• WORK ITEM: Exactly as written, restate the material below from its first line through the line containing "Method: GPAW 26.7.0, PBE, RPA, k-mesh", and stop there.

#####

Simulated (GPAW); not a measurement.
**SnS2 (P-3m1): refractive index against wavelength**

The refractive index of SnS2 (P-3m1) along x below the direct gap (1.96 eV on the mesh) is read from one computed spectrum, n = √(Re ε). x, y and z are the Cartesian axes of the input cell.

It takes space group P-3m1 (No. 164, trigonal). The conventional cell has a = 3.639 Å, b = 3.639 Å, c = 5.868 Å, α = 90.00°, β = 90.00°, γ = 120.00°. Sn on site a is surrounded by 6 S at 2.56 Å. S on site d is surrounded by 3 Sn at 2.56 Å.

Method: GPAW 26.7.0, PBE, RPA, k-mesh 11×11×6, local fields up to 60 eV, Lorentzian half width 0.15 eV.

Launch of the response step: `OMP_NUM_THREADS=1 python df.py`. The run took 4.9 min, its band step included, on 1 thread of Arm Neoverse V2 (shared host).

#####

• TASK RESPONSE:
Simulated (GPAW); not a measurement.
**SnS2 (P-3m1): refractive index against wavelength**

The refractive index of SnS2 (P-3m1) along x below the direct gap (1.96 eV on the mesh) is read from one computed spectrum, n = √(Re ε). x, y and z are the Cartesian axes of the input cell.

It takes space group P-3m1 (No. 164, trigonal). The conventional cell has a = 3.639 Å, b = 3.639 Å, c = 5.868 Å, α = 90.00°, β = 90.00°, γ = 120.00°. Sn on site a is surrounded by 6 S at 2.56 Å. S on site d is surrounded by 3 Sn at 2.56 Å.

Method: GPAW 26.7.0, PBE, RPA, k-mesh 11×11×6, local fields up to 60 eV, Lorentzian half width 0.15 eV.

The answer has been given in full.